**Work task**
Please print the data that follows, keeping every line exact.

-------
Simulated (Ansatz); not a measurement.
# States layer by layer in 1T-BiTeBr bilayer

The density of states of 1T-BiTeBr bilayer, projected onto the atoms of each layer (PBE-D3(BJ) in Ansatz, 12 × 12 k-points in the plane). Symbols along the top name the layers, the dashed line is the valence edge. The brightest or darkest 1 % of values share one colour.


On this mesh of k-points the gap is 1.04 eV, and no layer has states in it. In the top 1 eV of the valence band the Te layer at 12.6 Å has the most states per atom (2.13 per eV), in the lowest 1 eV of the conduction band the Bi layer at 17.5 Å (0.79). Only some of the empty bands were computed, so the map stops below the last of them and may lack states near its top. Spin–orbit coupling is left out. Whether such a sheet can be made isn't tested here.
-------

**Task answer**
Simulated (Ansatz); not a measurement.
# States layer by layer in 1T-BiTeBr bilayer

The density of states of 1T-BiTeBr bilayer, projected onto the atoms of each layer (PBE-D3(BJ) in Ansatz, 12 × 12 k-points in the plane). Symbols along the top name the layers, the dashed line is the valence edge. The brightest or darkest 1 % of values share one colour.


On this mesh of k-points the gap is 1.04 eV, and no layer has states in it. In the top 1 eV of the valence band the Te layer at 12.6 Å has the most states per atom (2.13 per eV), in the lowest 1 eV of the conduction band the Bi layer at 17.5 Å (0.79). Only some of the empty bands were computed, so the map stops below the last of them and may lack states near its top. Spin–orbit coupling is left out. Whether such a sheet can be made isn't tested here.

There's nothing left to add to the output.